● DATASET CONTENT:
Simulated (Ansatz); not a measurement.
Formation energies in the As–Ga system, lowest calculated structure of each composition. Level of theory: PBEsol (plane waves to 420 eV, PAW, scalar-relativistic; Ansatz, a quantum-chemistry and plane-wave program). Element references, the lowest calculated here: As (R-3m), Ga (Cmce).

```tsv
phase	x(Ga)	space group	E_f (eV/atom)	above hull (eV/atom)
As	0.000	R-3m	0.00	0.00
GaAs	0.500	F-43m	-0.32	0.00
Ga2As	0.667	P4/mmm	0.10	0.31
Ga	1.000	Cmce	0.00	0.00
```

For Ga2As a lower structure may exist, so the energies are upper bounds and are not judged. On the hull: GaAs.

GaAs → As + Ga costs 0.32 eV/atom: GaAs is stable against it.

● REQUIREMENT:
Return, with no change at all, every line in the entries above from the line containing "Formation energies in" through the line containing "For Ga2As a".

● ANSWER SECTION:
Formation energies in the As–Ga system, lowest calculated structure of each composition. Level of theory: PBEsol (plane waves to 420 eV, PAW, scalar-relativistic; Ansatz, a quantum-chemistry and plane-wave program). Element references, the lowest calculated here: As (R-3m), Ga (Cmce).

```tsv
phase	x(Ga)	space group	E_f (eV/atom)	above hull (eV/atom)
As	0.000	R-3m	0.00	0.00
GaAs	0.500	F-43m	-0.32	0.00
Ga2As	0.667	P4/mmm	0.10	0.31
Ga	1.000	Cmce	0.00	0.00
```

For Ga2As a lower structure may exist, so the energies are upper bounds and are not judged. On the hull: GaAs.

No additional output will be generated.